(Requirement) Extract the full set of records, then give each one again exactly.

(Entries shown)
== Segment start ==

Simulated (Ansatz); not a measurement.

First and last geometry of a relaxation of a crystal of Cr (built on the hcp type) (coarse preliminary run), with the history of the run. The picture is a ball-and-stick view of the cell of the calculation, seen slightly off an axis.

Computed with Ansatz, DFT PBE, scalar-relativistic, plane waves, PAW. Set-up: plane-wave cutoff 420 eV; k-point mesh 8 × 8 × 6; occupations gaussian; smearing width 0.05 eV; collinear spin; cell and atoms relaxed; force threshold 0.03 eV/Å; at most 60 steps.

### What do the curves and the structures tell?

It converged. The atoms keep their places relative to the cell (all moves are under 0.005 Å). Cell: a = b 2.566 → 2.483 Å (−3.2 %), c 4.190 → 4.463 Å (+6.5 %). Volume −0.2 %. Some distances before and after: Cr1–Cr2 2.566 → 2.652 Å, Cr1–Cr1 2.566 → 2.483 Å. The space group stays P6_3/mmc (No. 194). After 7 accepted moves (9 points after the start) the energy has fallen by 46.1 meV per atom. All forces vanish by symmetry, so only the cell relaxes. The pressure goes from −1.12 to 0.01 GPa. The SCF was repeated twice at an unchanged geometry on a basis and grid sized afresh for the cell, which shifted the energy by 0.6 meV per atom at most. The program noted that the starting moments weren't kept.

== Segment end ==

(Task result)
Simulated (Ansatz); not a measurement.

First and last geometry of a relaxation of a crystal of Cr (built on the hcp type) (coarse preliminary run), with the history of the run. The picture is a ball-and-stick view of the cell of the calculation, seen slightly off an axis.

Computed with Ansatz, DFT PBE, scalar-relativistic, plane waves, PAW. Set-up: plane-wave cutoff 420 eV; k-point mesh 8 × 8 × 6; occupations gaussian; smearing width 0.05 eV; collinear spin; cell and atoms relaxed; force threshold 0.03 eV/Å; at most 60 steps.

### What do the curves and the structures tell?

It converged. The atoms keep their places relative to the cell (all moves are under 0.005 Å). Cell: a = b 2.566 → 2.483 Å (−3.2 %), c 4.190 → 4.463 Å (+6.5 %). Volume −0.2 %. Some distances before and after: Cr1–Cr2 2.566 → 2.652 Å, Cr1–Cr1 2.566 → 2.483 Å. The space group stays P6_3/mmc (No. 194). After 7 accepted moves (9 points after the start) the energy has fallen by 46.1 meV per atom. All forces vanish by symmetry, so only the cell relaxes. The pressure goes from −1.12 to 0.01 GPa. The SCF was repeated twice at an unchanged geometry on a basis and grid sized afresh for the cell, which shifted the energy by 0.6 meV per atom at most. The program noted that the starting moments weren't kept.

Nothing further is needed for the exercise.